▶ WORK ITEM:
Please copy exactly the lines from the top of the data through the line containing "Numbers of over", and nothing else.

═════ PROVIDED RECORDS
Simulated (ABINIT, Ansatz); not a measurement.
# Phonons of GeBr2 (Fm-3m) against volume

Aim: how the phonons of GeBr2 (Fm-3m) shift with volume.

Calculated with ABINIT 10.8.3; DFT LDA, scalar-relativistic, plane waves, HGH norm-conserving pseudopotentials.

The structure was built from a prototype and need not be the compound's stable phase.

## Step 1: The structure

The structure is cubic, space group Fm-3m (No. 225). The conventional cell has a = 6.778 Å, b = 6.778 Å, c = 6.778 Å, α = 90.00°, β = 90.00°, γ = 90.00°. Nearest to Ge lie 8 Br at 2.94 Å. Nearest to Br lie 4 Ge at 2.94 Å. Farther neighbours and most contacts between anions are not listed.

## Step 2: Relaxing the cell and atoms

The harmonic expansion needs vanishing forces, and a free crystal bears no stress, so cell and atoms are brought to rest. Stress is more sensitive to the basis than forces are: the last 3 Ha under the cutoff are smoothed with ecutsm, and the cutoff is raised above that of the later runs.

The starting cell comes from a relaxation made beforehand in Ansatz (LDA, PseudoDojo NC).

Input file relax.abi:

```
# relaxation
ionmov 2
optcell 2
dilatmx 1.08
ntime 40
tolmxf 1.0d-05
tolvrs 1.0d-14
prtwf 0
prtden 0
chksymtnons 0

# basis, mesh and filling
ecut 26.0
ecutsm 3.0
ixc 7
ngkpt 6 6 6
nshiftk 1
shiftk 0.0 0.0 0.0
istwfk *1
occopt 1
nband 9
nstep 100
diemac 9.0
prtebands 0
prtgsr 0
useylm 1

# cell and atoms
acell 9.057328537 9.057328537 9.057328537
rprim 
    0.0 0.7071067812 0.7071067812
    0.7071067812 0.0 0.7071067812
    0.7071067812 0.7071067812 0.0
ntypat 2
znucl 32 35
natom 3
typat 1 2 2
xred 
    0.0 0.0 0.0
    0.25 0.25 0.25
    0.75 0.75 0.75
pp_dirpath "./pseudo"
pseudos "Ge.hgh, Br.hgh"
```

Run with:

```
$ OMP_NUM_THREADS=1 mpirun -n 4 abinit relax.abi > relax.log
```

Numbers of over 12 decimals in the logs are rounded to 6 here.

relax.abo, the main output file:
══════════

▶ WRITTEN RESPONSE:
Simulated (ABINIT, Ansatz); not a measurement.
# Phonons of GeBr2 (Fm-3m) against volume

Aim: how the phonons of GeBr2 (Fm-3m) shift with volume.

Calculated with ABINIT 10.8.3; DFT LDA, scalar-relativistic, plane waves, HGH norm-conserving pseudopotentials.

The structure was built from a prototype and need not be the compound's stable phase.

## Step 1: The structure

The structure is cubic, space group Fm-3m (No. 225). The conventional cell has a = 6.778 Å, b = 6.778 Å, c = 6.778 Å, α = 90.00°, β = 90.00°, γ = 90.00°. Nearest to Ge lie 8 Br at 2.94 Å. Nearest to Br lie 4 Ge at 2.94 Å. Farther neighbours and most contacts between anions are not listed.

## Step 2: Relaxing the cell and atoms

The harmonic expansion needs vanishing forces, and a free crystal bears no stress, so cell and atoms are brought to rest. Stress is more sensitive to the basis than forces are: the last 3 Ha under the cutoff are smoothed with ecutsm, and the cutoff is raised above that of the later runs.

The starting cell comes from a relaxation made beforehand in Ansatz (LDA, PseudoDojo NC).

Input file relax.abi:

```
# relaxation
ionmov 2
optcell 2
dilatmx 1.08
ntime 40
tolmxf 1.0d-05
tolvrs 1.0d-14
prtwf 0
prtden 0
chksymtnons 0

# basis, mesh and filling
ecut 26.0
ecutsm 3.0
ixc 7
ngkpt 6 6 6
nshiftk 1
shiftk 0.0 0.0 0.0
istwfk *1
occopt 1
nband 9
nstep 100
diemac 9.0
prtebands 0
prtgsr 0
useylm 1

# cell and atoms
acell 9.057328537 9.057328537 9.057328537
rprim 
    0.0 0.7071067812 0.7071067812
    0.7071067812 0.0 0.7071067812
    0.7071067812 0.7071067812 0.0
ntypat 2
znucl 32 35
natom 3
typat 1 2 2
xred 
    0.0 0.0 0.0
    0.25 0.25 0.25
    0.75 0.75 0.75
pp_dirpath "./pseudo"
pseudos "Ge.hgh, Br.hgh"
```

Run with:

```
$ OMP_NUM_THREADS=1 mpirun -n 4 abinit relax.abi > relax.log
```

Numbers of over 12 decimals in the logs are rounded to 6 here.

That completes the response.